→ Assigned task: Each entry is to be output as written, so that none is missing.

___ Exercise data ___

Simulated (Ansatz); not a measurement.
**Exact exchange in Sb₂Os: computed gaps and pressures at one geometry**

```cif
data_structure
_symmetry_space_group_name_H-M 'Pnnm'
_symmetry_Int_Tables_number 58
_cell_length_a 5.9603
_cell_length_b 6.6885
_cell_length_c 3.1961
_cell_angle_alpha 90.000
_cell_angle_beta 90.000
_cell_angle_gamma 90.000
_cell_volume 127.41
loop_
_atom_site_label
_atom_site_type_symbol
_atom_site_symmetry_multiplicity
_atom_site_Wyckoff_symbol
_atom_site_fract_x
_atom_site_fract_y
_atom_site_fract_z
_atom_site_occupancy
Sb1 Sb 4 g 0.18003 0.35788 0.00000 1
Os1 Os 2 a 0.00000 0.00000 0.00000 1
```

___

→ Exercise answer:
Simulated (Ansatz); not a measurement.
**Exact exchange in Sb₂Os: computed gaps and pressures at one geometry**

```cif
data_structure
_symmetry_space_group_name_H-M 'Pnnm'
_symmetry_Int_Tables_number 58
_cell_length_a 5.9603
_cell_length_b 6.6885
_cell_length_c 3.1961
_cell_angle_alpha 90.000
_cell_angle_beta 90.000
_cell_angle_gamma 90.000
_cell_volume 127.41
loop_
_atom_site_label
_atom_site_type_symbol
_atom_site_symmetry_multiplicity
_atom_site_Wyckoff_symbol
_atom_site_fract_x
_atom_site_fract_y
_atom_site_fract_z
_atom_site_occupancy
Sb1 Sb 4 g 0.18003 0.35788 0.00000 1
Os1 Os 2 a 0.00000 0.00000 0.00000 1
```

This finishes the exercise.